Task item => Set down exactly the first line of the entries and every line after it, through the line with "MoSeS and WSeS in".

Data extract =>

● ● ●

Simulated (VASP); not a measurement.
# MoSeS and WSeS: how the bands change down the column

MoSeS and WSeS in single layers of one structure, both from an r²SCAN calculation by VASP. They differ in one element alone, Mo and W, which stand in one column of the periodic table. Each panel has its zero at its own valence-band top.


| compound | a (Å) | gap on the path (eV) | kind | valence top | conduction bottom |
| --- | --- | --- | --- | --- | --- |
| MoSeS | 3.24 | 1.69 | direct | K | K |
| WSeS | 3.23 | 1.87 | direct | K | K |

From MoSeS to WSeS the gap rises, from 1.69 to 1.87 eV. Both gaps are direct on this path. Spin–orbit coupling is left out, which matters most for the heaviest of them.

● ● ●

Response =>
Simulated (VASP); not a measurement.
# MoSeS and WSeS: how the bands change down the column

MoSeS and WSeS in single layers of one structure, both from an r²SCAN calculation by VASP. They differ in one element alone, Mo and W, which stand in one column of the periodic table. Each panel has its zero at its own valence-band top.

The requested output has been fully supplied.